• Entries supplied
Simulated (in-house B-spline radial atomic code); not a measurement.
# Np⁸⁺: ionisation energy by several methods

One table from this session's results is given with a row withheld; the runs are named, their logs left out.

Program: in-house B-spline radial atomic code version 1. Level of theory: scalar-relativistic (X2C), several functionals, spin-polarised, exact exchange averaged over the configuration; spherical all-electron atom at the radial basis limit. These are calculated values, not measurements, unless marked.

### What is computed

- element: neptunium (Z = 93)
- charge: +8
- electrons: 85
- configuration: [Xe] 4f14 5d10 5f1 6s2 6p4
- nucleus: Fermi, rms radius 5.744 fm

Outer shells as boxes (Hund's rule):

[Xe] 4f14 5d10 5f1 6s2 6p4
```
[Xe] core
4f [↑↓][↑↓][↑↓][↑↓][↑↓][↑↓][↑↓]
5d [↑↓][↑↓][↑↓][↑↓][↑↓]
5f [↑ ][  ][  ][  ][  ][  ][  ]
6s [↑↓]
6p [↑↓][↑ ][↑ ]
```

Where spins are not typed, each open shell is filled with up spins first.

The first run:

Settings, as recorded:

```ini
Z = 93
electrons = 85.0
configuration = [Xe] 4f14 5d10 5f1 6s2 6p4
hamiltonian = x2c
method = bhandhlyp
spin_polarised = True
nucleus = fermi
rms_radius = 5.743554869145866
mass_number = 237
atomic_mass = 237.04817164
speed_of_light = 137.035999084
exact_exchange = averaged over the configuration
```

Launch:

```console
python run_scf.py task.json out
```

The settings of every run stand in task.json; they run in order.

• Work item
All of the records should be repeated precisely as written.

• Response area
Simulated (in-house B-spline radial atomic code); not a measurement.
# Np⁸⁺: ionisation energy by several methods

One table from this session's results is given with a row withheld; the runs are named, their logs left out.

Program: in-house B-spline radial atomic code version 1. Level of theory: scalar-relativistic (X2C), several functionals, spin-polarised, exact exchange averaged over the configuration; spherical all-electron atom at the radial basis limit. These are calculated values, not measurements, unless marked.

### What is computed

- element: neptunium (Z = 93)
- charge: +8
- electrons: 85
- configuration: [Xe] 4f14 5d10 5f1 6s2 6p4
- nucleus: Fermi, rms radius 5.744 fm

Outer shells as boxes (Hund's rule):

[Xe] 4f14 5d10 5f1 6s2 6p4
```
[Xe] core
4f [↑↓][↑↓][↑↓][↑↓][↑↓][↑↓][↑↓]
5d [↑↓][↑↓][↑↓][↑↓][↑↓]
5f [↑ ][  ][  ][  ][  ][  ][  ]
6s [↑↓]
6p [↑↓][↑ ][↑ ]
```

Where spins are not typed, each open shell is filled with up spins first.

The first run:

Settings, as recorded:

```ini
Z = 93
electrons = 85.0
configuration = [Xe] 4f14 5d10 5f1 6s2 6p4
hamiltonian = x2c
method = bhandhlyp
spin_polarised = True
nucleus = fermi
rms_radius = 5.743554869145866
mass_number = 237
atomic_mass = 237.04817164
speed_of_light = 137.035999084
exact_exchange = averaged over the configuration
```

Launch:

```console
python run_scf.py task.json out
```

The settings of every run stand in task.json; they run in order.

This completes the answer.